------------------------

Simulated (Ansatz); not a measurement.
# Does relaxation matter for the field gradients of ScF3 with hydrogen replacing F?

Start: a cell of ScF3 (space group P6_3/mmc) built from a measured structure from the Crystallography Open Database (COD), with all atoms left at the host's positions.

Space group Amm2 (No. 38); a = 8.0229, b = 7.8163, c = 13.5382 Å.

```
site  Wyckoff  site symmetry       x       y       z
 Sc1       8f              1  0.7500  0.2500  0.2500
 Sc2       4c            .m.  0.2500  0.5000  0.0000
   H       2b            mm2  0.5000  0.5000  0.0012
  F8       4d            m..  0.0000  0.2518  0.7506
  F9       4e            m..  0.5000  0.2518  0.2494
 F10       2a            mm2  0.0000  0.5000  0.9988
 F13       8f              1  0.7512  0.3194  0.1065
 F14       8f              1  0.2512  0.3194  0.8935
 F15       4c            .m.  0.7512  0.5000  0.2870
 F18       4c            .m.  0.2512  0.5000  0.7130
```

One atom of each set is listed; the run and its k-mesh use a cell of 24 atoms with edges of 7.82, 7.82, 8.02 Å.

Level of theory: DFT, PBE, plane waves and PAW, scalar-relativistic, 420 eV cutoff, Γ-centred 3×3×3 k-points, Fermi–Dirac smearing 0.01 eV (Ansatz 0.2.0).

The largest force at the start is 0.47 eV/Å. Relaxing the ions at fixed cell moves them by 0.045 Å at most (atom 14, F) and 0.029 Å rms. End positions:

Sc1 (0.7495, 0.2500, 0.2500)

------------------------

### Brief
Print the listing above from its first line through the line with "Start: a cell", and stop there.

### Problem solution
Simulated (Ansatz); not a measurement.
# Does relaxation matter for the field gradients of ScF3 with hydrogen replacing F?

Start: a cell of ScF3 (space group P6_3/mmc) built from a measured structure from the Crystallography Open Database (COD), with all atoms left at the host's positions.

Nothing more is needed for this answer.